### TASK ITEM
Nothing but the lines from the start of the entries through the line containing "Everything below comes" should appear in the answer, each given exactly.

(Beginning of DATA FOR ANALYSIS)
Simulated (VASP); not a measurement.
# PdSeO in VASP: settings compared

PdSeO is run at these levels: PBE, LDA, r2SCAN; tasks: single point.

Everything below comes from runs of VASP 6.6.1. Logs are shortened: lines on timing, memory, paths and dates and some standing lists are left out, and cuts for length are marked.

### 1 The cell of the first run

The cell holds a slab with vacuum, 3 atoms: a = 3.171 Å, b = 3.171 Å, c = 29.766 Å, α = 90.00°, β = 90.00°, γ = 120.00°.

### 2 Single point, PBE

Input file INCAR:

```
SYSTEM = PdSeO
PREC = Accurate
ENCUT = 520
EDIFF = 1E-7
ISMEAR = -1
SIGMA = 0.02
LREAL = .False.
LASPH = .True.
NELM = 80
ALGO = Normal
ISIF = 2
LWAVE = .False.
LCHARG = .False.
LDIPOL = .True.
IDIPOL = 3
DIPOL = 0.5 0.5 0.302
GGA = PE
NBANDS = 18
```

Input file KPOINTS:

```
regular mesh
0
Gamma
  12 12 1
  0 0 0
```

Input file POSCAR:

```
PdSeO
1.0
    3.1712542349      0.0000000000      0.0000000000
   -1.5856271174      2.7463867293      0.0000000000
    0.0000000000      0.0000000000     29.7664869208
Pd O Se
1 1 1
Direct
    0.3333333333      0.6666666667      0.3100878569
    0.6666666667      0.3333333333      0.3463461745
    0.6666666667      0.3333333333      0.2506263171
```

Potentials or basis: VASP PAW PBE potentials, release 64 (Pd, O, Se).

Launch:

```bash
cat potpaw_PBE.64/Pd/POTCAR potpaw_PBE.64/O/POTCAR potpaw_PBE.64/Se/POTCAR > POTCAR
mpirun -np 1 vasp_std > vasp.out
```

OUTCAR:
(End of DATA FOR ANALYSIS)

### WRITTEN REPLY
Simulated (VASP); not a measurement.
# PdSeO in VASP: settings compared

PdSeO is run at these levels: PBE, LDA, r2SCAN; tasks: single point.

Everything below comes from runs of VASP 6.6.1. Logs are shortened: lines on timing, memory, paths and dates and some standing lists are left out, and cuts for length are marked.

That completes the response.